### Work order
As soon as the line containing "## 1. Starting point" appears in the material below, start returning lines exactly, and end with the line containing "## 2. Band structure, PBEsol".

### Information
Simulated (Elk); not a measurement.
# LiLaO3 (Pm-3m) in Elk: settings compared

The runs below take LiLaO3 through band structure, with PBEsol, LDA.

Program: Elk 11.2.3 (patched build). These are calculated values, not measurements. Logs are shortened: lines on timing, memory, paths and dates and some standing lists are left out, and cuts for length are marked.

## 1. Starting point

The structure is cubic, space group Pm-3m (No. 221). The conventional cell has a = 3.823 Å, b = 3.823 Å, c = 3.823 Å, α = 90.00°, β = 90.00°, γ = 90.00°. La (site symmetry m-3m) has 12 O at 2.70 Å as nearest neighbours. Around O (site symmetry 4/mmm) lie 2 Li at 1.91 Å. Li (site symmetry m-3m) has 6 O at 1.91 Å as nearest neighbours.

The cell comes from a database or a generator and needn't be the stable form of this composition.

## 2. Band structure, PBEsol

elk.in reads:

### Response
## 1. Starting point

The structure is cubic, space group Pm-3m (No. 221). The conventional cell has a = 3.823 Å, b = 3.823 Å, c = 3.823 Å, α = 90.00°, β = 90.00°, γ = 90.00°. La (site symmetry m-3m) has 12 O at 2.70 Å as nearest neighbours. Around O (site symmetry 4/mmm) lie 2 Li at 1.91 Å. Li (site symmetry m-3m) has 6 O at 1.91 Å as nearest neighbours.

The cell comes from a database or a generator and needn't be the stable form of this composition.

## 2. Band structure, PBEsol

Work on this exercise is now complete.